→ Action item: In the listing below, locate the line that contains "# ZnS in VASP: how" and the line that contains "system as given**". Restate word for word those two lines and every line between them, and nothing else.

→ Material provided:
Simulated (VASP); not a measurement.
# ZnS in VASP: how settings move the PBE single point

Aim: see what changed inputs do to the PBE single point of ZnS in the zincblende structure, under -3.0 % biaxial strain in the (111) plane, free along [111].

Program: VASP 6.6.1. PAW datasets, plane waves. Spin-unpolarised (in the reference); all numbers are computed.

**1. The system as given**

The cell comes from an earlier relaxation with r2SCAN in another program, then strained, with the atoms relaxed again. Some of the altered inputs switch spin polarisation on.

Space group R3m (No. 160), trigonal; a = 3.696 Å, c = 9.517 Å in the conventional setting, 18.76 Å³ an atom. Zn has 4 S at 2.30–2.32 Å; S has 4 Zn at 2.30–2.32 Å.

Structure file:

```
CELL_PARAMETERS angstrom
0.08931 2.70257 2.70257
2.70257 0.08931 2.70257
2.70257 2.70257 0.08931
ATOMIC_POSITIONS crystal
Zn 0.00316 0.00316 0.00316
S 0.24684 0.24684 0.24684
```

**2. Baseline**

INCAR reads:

→ Answer space:
# ZnS in VASP: how settings move the PBE single point

Aim: see what changed inputs do to the PBE single point of ZnS in the zincblende structure, under -3.0 % biaxial strain in the (111) plane, free along [111].

Program: VASP 6.6.1. PAW datasets, plane waves. Spin-unpolarised (in the reference); all numbers are computed.

**1. The system as given**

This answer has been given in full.